▶ _Requirement_: Extract precisely the lines of the entries below, from the first line through the line containing "### Question".

▶ _Source data_:
***
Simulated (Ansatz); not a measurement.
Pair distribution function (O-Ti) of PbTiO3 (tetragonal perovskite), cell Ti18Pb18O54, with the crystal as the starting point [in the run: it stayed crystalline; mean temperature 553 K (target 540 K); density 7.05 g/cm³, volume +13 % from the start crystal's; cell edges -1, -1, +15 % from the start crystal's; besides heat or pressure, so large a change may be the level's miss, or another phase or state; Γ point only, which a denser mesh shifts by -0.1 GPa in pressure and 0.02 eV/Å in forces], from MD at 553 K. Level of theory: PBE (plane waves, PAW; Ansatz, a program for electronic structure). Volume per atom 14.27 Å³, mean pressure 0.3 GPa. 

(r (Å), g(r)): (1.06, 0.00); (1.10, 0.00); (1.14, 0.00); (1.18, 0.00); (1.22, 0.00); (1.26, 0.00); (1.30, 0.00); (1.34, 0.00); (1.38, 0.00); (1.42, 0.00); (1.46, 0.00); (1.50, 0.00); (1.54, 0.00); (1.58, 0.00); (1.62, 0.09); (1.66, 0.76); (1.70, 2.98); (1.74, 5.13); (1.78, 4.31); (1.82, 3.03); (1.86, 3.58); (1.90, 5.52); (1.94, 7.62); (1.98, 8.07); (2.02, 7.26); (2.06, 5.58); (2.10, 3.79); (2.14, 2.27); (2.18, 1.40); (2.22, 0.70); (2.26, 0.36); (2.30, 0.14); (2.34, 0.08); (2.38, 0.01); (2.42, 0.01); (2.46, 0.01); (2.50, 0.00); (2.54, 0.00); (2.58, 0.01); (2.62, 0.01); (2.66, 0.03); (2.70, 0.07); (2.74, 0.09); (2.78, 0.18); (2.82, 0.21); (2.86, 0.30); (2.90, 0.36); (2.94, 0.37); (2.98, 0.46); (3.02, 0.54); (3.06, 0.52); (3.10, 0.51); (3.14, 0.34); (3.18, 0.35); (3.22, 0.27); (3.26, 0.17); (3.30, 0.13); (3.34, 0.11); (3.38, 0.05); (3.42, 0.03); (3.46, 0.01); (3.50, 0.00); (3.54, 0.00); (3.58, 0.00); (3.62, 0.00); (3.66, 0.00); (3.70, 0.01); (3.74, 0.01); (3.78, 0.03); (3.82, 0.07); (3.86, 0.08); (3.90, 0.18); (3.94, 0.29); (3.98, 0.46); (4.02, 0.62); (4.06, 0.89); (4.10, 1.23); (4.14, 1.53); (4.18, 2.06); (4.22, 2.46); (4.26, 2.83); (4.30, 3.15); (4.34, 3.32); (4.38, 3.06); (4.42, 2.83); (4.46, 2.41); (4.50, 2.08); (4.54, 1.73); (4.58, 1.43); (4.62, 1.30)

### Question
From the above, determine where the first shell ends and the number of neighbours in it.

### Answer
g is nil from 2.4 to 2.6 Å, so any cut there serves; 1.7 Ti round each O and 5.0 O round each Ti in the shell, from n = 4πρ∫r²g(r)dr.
***

▶ _Your response_:
Simulated (Ansatz); not a measurement.
Pair distribution function (O-Ti) of PbTiO3 (tetragonal perovskite), cell Ti18Pb18O54, with the crystal as the starting point [in the run: it stayed crystalline; mean temperature 553 K (target 540 K); density 7.05 g/cm³, volume +13 % from the start crystal's; cell edges -1, -1, +15 % from the start crystal's; besides heat or pressure, so large a change may be the level's miss, or another phase or state; Γ point only, which a denser mesh shifts by -0.1 GPa in pressure and 0.02 eV/Å in forces], from MD at 553 K. Level of theory: PBE (plane waves, PAW; Ansatz, a program for electronic structure). Volume per atom 14.27 Å³, mean pressure 0.3 GPa. 

(r (Å), g(r)): (1.06, 0.00); (1.10, 0.00); (1.14, 0.00); (1.18, 0.00); (1.22, 0.00); (1.26, 0.00); (1.30, 0.00); (1.34, 0.00); (1.38, 0.00); (1.42, 0.00); (1.46, 0.00); (1.50, 0.00); (1.54, 0.00); (1.58, 0.00); (1.62, 0.09); (1.66, 0.76); (1.70, 2.98); (1.74, 5.13); (1.78, 4.31); (1.82, 3.03); (1.86, 3.58); (1.90, 5.52); (1.94, 7.62); (1.98, 8.07); (2.02, 7.26); (2.06, 5.58); (2.10, 3.79); (2.14, 2.27); (2.18, 1.40); (2.22, 0.70); (2.26, 0.36); (2.30, 0.14); (2.34, 0.08); (2.38, 0.01); (2.42, 0.01); (2.46, 0.01); (2.50, 0.00); (2.54, 0.00); (2.58, 0.01); (2.62, 0.01); (2.66, 0.03); (2.70, 0.07); (2.74, 0.09); (2.78, 0.18); (2.82, 0.21); (2.86, 0.30); (2.90, 0.36); (2.94, 0.37); (2.98, 0.46); (3.02, 0.54); (3.06, 0.52); (3.10, 0.51); (3.14, 0.34); (3.18, 0.35); (3.22, 0.27); (3.26, 0.17); (3.30, 0.13); (3.34, 0.11); (3.38, 0.05); (3.42, 0.03); (3.46, 0.01); (3.50, 0.00); (3.54, 0.00); (3.58, 0.00); (3.62, 0.00); (3.66, 0.00); (3.70, 0.01); (3.74, 0.01); (3.78, 0.03); (3.82, 0.07); (3.86, 0.08); (3.90, 0.18); (3.94, 0.29); (3.98, 0.46); (4.02, 0.62); (4.06, 0.89); (4.10, 1.23); (4.14, 1.53); (4.18, 2.06); (4.22, 2.46); (4.26, 2.83); (4.30, 3.15); (4.34, 3.32); (4.38, 3.06); (4.42, 2.83); (4.46, 2.41); (4.50, 2.08); (4.54, 1.73); (4.58, 1.43); (4.62, 1.30)

### Question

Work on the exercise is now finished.